**Activity**.
Starting at the top of the data and ending with the line that holds "at this level.", transcribe each line exactly; include both ends.

----------------------------------------

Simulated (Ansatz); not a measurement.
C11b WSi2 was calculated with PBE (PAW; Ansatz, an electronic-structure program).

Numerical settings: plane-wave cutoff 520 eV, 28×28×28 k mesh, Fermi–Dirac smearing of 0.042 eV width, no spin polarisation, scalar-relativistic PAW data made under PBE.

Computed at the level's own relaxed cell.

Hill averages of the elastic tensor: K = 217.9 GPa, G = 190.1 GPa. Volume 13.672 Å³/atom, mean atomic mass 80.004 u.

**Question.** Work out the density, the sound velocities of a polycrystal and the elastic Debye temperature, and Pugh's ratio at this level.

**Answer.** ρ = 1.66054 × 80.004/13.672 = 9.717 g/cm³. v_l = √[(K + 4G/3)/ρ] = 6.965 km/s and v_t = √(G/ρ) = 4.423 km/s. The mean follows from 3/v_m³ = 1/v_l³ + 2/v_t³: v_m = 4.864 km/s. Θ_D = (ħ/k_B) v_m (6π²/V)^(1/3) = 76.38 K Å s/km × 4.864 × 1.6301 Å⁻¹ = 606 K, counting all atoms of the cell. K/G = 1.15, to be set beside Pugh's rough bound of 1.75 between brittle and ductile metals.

----------------------------------------

**Exercise response**.
Simulated (Ansatz); not a measurement.
C11b WSi2 was calculated with PBE (PAW; Ansatz, an electronic-structure program).

Numerical settings: plane-wave cutoff 520 eV, 28×28×28 k mesh, Fermi–Dirac smearing of 0.042 eV width, no spin polarisation, scalar-relativistic PAW data made under PBE.

Computed at the level's own relaxed cell.

Hill averages of the elastic tensor: K = 217.9 GPa, G = 190.1 GPa. Volume 13.672 Å³/atom, mean atomic mass 80.004 u.

**Question.** Work out the density, the sound velocities of a polycrystal and the elastic Debye temperature, and Pugh's ratio at this level.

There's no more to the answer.